WORK TASK:
The expected output is exactly the lines below, starting at the line with "- Spin: not polarised" and ending at the line with "Electrons near each", both included; no other line belongs in it.

EXCERPTED RECORDS:
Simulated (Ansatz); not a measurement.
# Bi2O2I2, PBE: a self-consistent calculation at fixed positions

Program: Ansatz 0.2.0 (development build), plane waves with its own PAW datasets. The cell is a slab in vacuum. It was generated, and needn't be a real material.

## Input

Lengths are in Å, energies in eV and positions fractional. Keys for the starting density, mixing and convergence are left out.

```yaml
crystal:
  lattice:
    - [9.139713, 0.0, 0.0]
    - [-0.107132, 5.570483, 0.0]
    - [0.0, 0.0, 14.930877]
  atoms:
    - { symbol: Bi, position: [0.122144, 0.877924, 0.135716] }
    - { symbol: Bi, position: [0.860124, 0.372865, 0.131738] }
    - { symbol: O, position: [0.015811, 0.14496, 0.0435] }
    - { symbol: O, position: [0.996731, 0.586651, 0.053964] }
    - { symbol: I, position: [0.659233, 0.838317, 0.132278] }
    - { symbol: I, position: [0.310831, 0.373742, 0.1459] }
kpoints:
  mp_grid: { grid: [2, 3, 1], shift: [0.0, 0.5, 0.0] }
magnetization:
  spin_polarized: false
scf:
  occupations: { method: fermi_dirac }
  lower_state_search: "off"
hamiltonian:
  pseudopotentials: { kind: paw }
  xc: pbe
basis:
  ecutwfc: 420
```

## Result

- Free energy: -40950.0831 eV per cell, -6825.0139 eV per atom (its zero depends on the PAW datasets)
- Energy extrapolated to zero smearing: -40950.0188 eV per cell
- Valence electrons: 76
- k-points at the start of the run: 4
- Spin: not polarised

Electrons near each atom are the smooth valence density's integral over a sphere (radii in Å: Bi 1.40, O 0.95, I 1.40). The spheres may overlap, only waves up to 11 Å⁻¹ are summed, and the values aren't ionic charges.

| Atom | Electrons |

TASK RESULT:
- Spin: not polarised

Electrons near each atom are the smooth valence density's integral over a sphere (radii in Å: Bi 1.40, O 0.95, I 1.40). The spheres may overlap, only waves up to 11 Å⁻¹ are summed, and the values aren't ionic charges.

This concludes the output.